Take the data from its first line. Print each line exactly until the line containing "The values are" has been printed too.

_EXTRACTED MATERIAL_
..............................

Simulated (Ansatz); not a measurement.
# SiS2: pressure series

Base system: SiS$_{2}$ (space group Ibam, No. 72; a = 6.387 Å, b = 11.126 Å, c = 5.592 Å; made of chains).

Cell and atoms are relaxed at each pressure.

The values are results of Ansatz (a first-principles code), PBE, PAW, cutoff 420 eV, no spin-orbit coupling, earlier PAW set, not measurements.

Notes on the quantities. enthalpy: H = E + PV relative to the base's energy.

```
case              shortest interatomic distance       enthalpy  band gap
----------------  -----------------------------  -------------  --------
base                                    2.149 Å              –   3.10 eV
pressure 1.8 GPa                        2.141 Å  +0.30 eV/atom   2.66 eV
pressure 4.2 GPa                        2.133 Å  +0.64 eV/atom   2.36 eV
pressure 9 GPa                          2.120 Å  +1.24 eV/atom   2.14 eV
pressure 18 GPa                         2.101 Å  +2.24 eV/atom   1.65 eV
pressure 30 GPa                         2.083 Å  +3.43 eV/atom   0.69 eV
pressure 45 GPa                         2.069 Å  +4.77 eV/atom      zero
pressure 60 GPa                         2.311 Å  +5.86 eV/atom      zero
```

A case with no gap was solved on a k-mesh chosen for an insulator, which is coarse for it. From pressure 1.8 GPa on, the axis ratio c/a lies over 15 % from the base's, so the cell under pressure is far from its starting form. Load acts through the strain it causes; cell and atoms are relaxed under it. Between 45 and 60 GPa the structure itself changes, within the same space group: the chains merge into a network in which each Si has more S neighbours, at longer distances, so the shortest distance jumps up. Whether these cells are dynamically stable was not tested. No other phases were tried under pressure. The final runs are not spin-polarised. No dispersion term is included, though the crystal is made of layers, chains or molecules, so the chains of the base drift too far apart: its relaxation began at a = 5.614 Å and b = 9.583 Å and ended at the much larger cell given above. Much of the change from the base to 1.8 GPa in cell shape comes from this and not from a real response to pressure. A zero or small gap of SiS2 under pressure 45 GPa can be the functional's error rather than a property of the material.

..............................

_YOUR RESPONSE_
Simulated (Ansatz); not a measurement.
# SiS2: pressure series

Base system: SiS$_{2}$ (space group Ibam, No. 72; a = 6.387 Å, b = 11.126 Å, c = 5.592 Å; made of chains).

Cell and atoms are relaxed at each pressure.

The values are results of Ansatz (a first-principles code), PBE, PAW, cutoff 420 eV, no spin-orbit coupling, earlier PAW set, not measurements.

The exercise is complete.